ASSIGNED TASK: From the first line to the last, print the data exactly as it appears.

==== EXTRACTED MATERIAL

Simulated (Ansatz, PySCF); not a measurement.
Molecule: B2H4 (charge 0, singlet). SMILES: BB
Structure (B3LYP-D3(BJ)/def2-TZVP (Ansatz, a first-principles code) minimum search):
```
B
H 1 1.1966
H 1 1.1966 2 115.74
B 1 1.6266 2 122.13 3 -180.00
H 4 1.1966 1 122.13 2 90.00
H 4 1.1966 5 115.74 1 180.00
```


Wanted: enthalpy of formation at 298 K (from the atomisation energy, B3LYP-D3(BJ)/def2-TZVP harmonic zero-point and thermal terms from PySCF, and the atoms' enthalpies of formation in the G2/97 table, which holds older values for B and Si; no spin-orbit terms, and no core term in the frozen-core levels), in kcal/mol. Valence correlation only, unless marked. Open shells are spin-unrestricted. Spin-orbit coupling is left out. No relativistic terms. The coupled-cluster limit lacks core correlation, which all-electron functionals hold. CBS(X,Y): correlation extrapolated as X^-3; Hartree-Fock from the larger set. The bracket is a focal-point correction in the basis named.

========

WRITTEN SOLUTION:
Simulated (Ansatz, PySCF); not a measurement.
Molecule: B2H4 (charge 0, singlet). SMILES: BB
Structure (B3LYP-D3(BJ)/def2-TZVP (Ansatz, a first-principles code) minimum search):
```
B
H 1 1.1966
H 1 1.1966 2 115.74
B 1 1.6266 2 122.13 3 -180.00
H 4 1.1966 1 122.13 2 90.00
H 4 1.1966 5 115.74 1 180.00
```


Wanted: enthalpy of formation at 298 K (from the atomisation energy, B3LYP-D3(BJ)/def2-TZVP harmonic zero-point and thermal terms from PySCF, and the atoms' enthalpies of formation in the G2/97 table, which holds older values for B and Si; no spin-orbit terms, and no core term in the frozen-core levels), in kcal/mol. Valence correlation only, unless marked. Open shells are spin-unrestricted. Spin-orbit coupling is left out. No relativistic terms. The coupled-cluster limit lacks core correlation, which all-electron functionals hold. CBS(X,Y): correlation extrapolated as X^-3; Hartree-Fock from the larger set. The bracket is a focal-point correction in the basis named.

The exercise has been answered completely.